● **Extracted information**:
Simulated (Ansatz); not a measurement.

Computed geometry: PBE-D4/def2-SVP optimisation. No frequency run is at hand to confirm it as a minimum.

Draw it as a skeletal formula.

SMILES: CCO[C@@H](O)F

● **Work request**:
Every record, copied exactly, is the expected answer.

● **Task answer**:
Simulated (Ansatz); not a measurement.

Computed geometry: PBE-D4/def2-SVP optimisation. No frequency run is at hand to confirm it as a minimum.

Draw it as a skeletal formula.

SMILES: CCO[C@@H](O)F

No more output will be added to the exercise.